ACTION ITEM:
Write the whole listing out again, word for word.

── RECORDED INFORMATION
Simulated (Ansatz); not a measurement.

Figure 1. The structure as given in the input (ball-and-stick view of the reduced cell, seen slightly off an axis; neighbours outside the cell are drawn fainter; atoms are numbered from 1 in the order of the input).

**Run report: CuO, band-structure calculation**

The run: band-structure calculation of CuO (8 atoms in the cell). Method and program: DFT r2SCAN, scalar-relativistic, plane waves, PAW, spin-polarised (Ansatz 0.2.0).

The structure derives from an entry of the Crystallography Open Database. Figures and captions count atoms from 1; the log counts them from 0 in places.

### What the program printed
────

SOLUTION:
Simulated (Ansatz); not a measurement.

Figure 1. The structure as given in the input (ball-and-stick view of the reduced cell, seen slightly off an axis; neighbours outside the cell are drawn fainter; atoms are numbered from 1 in the order of the input).

**Run report: CuO, band-structure calculation**

The run: band-structure calculation of CuO (8 atoms in the cell). Method and program: DFT r2SCAN, scalar-relativistic, plane waves, PAW, spin-polarised (Ansatz 0.2.0).

The structure derives from an entry of the Crystallography Open Database. Figures and captions count atoms from 1; the log counts them from 0 in places.

### What the program printed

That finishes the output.